**EXERCISE**. Write out the data exactly from its first line onward, ending with the line in which "Question: Find B" appears.

**DATA EXTRACT**.
▬▬▬

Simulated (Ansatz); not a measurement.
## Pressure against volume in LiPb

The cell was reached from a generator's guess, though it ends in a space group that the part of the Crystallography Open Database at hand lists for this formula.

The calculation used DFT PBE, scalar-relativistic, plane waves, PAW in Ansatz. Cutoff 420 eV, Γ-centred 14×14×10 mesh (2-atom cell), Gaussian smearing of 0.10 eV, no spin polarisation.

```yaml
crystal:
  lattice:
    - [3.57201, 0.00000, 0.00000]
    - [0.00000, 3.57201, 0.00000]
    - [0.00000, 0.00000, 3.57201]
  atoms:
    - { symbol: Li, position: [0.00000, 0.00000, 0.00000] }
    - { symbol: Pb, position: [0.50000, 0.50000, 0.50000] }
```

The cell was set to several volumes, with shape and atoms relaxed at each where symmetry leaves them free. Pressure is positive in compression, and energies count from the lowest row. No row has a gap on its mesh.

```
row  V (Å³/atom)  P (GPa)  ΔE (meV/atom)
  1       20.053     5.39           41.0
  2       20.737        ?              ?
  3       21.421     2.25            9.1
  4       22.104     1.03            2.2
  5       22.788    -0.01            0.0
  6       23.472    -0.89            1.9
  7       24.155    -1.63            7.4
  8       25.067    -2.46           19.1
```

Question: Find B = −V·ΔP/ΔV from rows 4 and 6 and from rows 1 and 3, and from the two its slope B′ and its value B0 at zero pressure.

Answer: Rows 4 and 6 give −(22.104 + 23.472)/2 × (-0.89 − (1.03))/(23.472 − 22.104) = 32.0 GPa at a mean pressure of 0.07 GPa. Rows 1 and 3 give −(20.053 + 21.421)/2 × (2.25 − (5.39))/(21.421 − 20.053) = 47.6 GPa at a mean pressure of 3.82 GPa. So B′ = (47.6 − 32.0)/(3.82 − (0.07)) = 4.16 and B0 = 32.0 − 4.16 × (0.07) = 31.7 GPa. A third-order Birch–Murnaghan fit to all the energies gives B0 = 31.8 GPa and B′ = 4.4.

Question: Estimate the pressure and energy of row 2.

▬▬▬

**ANSWER AREA**.
Simulated (Ansatz); not a measurement.
## Pressure against volume in LiPb

The cell was reached from a generator's guess, though it ends in a space group that the part of the Crystallography Open Database at hand lists for this formula.

The calculation used DFT PBE, scalar-relativistic, plane waves, PAW in Ansatz. Cutoff 420 eV, Γ-centred 14×14×10 mesh (2-atom cell), Gaussian smearing of 0.10 eV, no spin polarisation.

```yaml
crystal:
  lattice:
    - [3.57201, 0.00000, 0.00000]
    - [0.00000, 3.57201, 0.00000]
    - [0.00000, 0.00000, 3.57201]
  atoms:
    - { symbol: Li, position: [0.00000, 0.00000, 0.00000] }
    - { symbol: Pb, position: [0.50000, 0.50000, 0.50000] }
```

The cell was set to several volumes, with shape and atoms relaxed at each where symmetry leaves them free. Pressure is positive in compression, and energies count from the lowest row. No row has a gap on its mesh.

```
row  V (Å³/atom)  P (GPa)  ΔE (meV/atom)
  1       20.053     5.39           41.0
  2       20.737        ?              ?
  3       21.421     2.25            9.1
  4       22.104     1.03            2.2
  5       22.788    -0.01            0.0
  6       23.472    -0.89            1.9
  7       24.155    -1.63            7.4
  8       25.067    -2.46           19.1
```

Question: Find B = −V·ΔP/ΔV from rows 4 and 6 and from rows 1 and 3, and from the two its slope B′ and its value B0 at zero pressure.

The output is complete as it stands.